[Exercise]
Each line of the material below should be reproduced exactly.

[Dataset entries]
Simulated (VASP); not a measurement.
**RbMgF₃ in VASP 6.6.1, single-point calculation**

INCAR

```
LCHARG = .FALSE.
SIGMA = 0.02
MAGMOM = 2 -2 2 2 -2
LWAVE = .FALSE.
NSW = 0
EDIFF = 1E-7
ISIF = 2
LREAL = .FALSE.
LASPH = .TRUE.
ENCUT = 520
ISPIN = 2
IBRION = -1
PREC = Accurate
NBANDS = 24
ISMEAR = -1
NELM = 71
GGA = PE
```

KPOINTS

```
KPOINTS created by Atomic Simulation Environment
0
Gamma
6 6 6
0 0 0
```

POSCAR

[Answer area]
Simulated (VASP); not a measurement.
**RbMgF₃ in VASP 6.6.1, single-point calculation**

INCAR

```
LCHARG = .FALSE.
SIGMA = 0.02
MAGMOM = 2 -2 2 2 -2
LWAVE = .FALSE.
NSW = 0
EDIFF = 1E-7
ISIF = 2
LREAL = .FALSE.
LASPH = .TRUE.
ENCUT = 520
ISPIN = 2
IBRION = -1
PREC = Accurate
NBANDS = 24
ISMEAR = -1
NELM = 71
GGA = PE
```

KPOINTS

```
KPOINTS created by Atomic Simulation Environment
0
Gamma
6 6 6
0 0 0
```

POSCAR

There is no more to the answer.